EXERCISE ::
Repeat, line for line, the entries below from the first line to the line containing "on the Γ–X line, 57 % of the way from Γ.", counting both ends.

——
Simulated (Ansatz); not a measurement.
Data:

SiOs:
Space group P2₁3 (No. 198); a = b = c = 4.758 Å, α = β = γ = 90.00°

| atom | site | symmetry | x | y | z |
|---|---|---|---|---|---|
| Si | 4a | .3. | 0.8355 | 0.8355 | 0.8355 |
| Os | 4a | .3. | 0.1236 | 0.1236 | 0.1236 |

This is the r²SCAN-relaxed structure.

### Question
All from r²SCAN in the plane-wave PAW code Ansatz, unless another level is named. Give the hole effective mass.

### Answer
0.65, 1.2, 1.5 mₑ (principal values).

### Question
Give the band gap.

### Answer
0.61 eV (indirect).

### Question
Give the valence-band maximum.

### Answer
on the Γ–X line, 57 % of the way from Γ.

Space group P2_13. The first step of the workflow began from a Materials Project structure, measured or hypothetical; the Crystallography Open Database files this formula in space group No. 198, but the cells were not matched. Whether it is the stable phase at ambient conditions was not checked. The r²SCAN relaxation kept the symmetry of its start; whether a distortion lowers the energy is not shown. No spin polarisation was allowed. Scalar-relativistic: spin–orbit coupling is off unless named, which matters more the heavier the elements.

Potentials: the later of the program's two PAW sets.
——

REPLY ::
Simulated (Ansatz); not a measurement.
Data:

SiOs:
Space group P2₁3 (No. 198); a = b = c = 4.758 Å, α = β = γ = 90.00°

| atom | site | symmetry | x | y | z |
|---|---|---|---|---|---|
| Si | 4a | .3. | 0.8355 | 0.8355 | 0.8355 |
| Os | 4a | .3. | 0.1236 | 0.1236 | 0.1236 |

This is the r²SCAN-relaxed structure.

### Question
All from r²SCAN in the plane-wave PAW code Ansatz, unless another level is named. Give the hole effective mass.

### Answer
0.65, 1.2, 1.5 mₑ (principal values).

### Question
Give the band gap.

### Answer
0.61 eV (indirect).

### Question
Give the valence-band maximum.

### Answer
on the Γ–X line, 57 % of the way from Γ.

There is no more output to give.